#### Requirement:
Transcribe all the material exactly. Leave every line as it is.

#### Exercise data:
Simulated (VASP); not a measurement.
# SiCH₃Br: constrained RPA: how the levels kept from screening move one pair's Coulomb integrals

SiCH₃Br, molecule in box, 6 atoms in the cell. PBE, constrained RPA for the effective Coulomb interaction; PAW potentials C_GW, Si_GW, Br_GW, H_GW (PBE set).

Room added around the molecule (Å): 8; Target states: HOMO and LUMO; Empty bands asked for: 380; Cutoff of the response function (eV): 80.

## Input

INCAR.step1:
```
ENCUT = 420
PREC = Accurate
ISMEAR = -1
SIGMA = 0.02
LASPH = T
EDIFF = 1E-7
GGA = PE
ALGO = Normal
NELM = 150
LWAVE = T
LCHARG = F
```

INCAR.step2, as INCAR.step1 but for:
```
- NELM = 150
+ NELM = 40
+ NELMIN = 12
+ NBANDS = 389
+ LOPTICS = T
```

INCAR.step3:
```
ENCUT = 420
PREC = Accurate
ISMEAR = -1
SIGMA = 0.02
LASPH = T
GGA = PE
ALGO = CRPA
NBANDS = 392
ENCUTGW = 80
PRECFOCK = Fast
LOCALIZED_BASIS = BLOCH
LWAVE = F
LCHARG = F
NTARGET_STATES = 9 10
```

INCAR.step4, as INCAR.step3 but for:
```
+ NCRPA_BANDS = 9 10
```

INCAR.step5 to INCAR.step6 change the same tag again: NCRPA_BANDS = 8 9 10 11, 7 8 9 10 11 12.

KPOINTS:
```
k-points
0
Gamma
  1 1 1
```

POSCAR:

#### Expected answer:
Simulated (VASP); not a measurement.
# SiCH₃Br: constrained RPA: how the levels kept from screening move one pair's Coulomb integrals

SiCH₃Br, molecule in box, 6 atoms in the cell. PBE, constrained RPA for the effective Coulomb interaction; PAW potentials C_GW, Si_GW, Br_GW, H_GW (PBE set).

Room added around the molecule (Å): 8; Target states: HOMO and LUMO; Empty bands asked for: 380; Cutoff of the response function (eV): 80.

## Input

INCAR.step1:
```
ENCUT = 420
PREC = Accurate
ISMEAR = -1
SIGMA = 0.02
LASPH = T
EDIFF = 1E-7
GGA = PE
ALGO = Normal
NELM = 150
LWAVE = T
LCHARG = F
```

INCAR.step2, as INCAR.step1 but for:
```
- NELM = 150
+ NELM = 40
+ NELMIN = 12
+ NBANDS = 389
+ LOPTICS = T
```

INCAR.step3:
```
ENCUT = 420
PREC = Accurate
ISMEAR = -1
SIGMA = 0.02
LASPH = T
GGA = PE
ALGO = CRPA
NBANDS = 392
ENCUTGW = 80
PRECFOCK = Fast
LOCALIZED_BASIS = BLOCH
LWAVE = F
LCHARG = F
NTARGET_STATES = 9 10
```

INCAR.step4, as INCAR.step3 but for:
```
+ NCRPA_BANDS = 9 10
```

INCAR.step5 to INCAR.step6 change the same tag again: NCRPA_BANDS = 8 9 10 11, 7 8 9 10 11 12.

KPOINTS:
```
k-points
0
Gamma
  1 1 1
```

POSCAR:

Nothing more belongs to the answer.